Data listing —
******

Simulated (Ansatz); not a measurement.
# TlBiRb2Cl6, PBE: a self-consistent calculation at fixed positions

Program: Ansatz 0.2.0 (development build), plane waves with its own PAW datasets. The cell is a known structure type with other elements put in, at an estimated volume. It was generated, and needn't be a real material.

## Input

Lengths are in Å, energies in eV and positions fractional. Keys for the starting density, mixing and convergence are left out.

******

Retype each record exactly, leaving nothing out.

Exercise result —
Simulated (Ansatz); not a measurement.
# TlBiRb2Cl6, PBE: a self-consistent calculation at fixed positions

Program: Ansatz 0.2.0 (development build), plane waves with its own PAW datasets. The cell is a known structure type with other elements put in, at an estimated volume. It was generated, and needn't be a real material.

## Input

Lengths are in Å, energies in eV and positions fractional. Keys for the starting density, mixing and convergence are left out.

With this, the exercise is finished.